## Exercise:
Would you write out the entries below, every one of them, exactly?

(Supplied material begins)

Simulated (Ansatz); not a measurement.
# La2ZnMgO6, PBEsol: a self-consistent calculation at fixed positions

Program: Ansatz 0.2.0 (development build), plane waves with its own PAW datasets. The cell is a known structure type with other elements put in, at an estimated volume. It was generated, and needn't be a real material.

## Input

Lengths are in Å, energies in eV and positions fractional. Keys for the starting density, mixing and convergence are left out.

(Supplied material ends)

## Answer area:
Simulated (Ansatz); not a measurement.
# La2ZnMgO6, PBEsol: a self-consistent calculation at fixed positions

Program: Ansatz 0.2.0 (development build), plane waves with its own PAW datasets. The cell is a known structure type with other elements put in, at an estimated volume. It was generated, and needn't be a real material.

## Input

Lengths are in Å, energies in eV and positions fractional. Keys for the starting density, mixing and convergence are left out.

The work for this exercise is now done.